RECORD EXTRACTS –
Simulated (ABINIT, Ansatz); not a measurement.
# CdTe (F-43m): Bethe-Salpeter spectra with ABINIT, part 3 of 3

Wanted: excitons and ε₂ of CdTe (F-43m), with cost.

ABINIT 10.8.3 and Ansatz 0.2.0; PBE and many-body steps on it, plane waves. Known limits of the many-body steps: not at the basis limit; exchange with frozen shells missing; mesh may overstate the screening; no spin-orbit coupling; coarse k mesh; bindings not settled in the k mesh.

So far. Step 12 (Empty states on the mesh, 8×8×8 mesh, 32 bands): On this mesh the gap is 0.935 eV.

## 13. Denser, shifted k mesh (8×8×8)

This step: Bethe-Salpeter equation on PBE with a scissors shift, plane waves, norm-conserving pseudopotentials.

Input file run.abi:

REQUIRED ACTION – Write out the data once more, word for word.

EXERCISE SOLUTION –
Simulated (ABINIT, Ansatz); not a measurement.
# CdTe (F-43m): Bethe-Salpeter spectra with ABINIT, part 3 of 3

Wanted: excitons and ε₂ of CdTe (F-43m), with cost.

ABINIT 10.8.3 and Ansatz 0.2.0; PBE and many-body steps on it, plane waves. Known limits of the many-body steps: not at the basis limit; exchange with frozen shells missing; mesh may overstate the screening; no spin-orbit coupling; coarse k mesh; bindings not settled in the k mesh.

So far. Step 12 (Empty states on the mesh, 8×8×8 mesh, 32 bands): On this mesh the gap is 0.935 eV.

## 13. Denser, shifted k mesh (8×8×8)

This step: Bethe-Salpeter equation on PBE with a scissors shift, plane waves, norm-conserving pseudopotentials.

Input file run.abi:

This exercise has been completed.